Work request » In full and without alteration, print the entries that follow.

Raw data »
□ □ □
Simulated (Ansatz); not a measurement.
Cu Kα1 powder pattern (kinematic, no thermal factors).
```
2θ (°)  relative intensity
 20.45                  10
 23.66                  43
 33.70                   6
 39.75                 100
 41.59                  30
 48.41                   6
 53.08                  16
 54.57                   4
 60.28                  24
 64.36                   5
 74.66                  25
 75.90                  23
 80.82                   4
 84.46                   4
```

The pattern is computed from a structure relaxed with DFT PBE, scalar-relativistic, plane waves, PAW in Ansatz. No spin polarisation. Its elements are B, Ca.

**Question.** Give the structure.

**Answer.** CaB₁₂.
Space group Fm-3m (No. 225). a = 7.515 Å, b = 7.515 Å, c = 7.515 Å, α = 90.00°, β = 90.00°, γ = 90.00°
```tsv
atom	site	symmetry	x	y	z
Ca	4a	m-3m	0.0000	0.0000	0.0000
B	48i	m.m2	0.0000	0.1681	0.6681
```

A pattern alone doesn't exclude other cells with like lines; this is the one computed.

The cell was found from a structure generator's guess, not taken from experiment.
□ □ □

Solution »
Simulated (Ansatz); not a measurement.
Cu Kα1 powder pattern (kinematic, no thermal factors).
```
2θ (°)  relative intensity
 20.45                  10
 23.66                  43
 33.70                   6
 39.75                 100
 41.59                  30
 48.41                   6
 53.08                  16
 54.57                   4
 60.28                  24
 64.36                   5
 74.66                  25
 75.90                  23
 80.82                   4
 84.46                   4
```

The pattern is computed from a structure relaxed with DFT PBE, scalar-relativistic, plane waves, PAW in Ansatz. No spin polarisation. Its elements are B, Ca.

**Question.** Give the structure.

**Answer.** CaB₁₂.
Space group Fm-3m (No. 225). a = 7.515 Å, b = 7.515 Å, c = 7.515 Å, α = 90.00°, β = 90.00°, γ = 90.00°
```tsv
atom	site	symmetry	x	y	z
Ca	4a	m-3m	0.0000	0.0000	0.0000
B	48i	m.m2	0.0000	0.1681	0.6681
```

A pattern alone doesn't exclude other cells with like lines; this is the one computed.

The cell was found from a structure generator's guess, not taken from experiment.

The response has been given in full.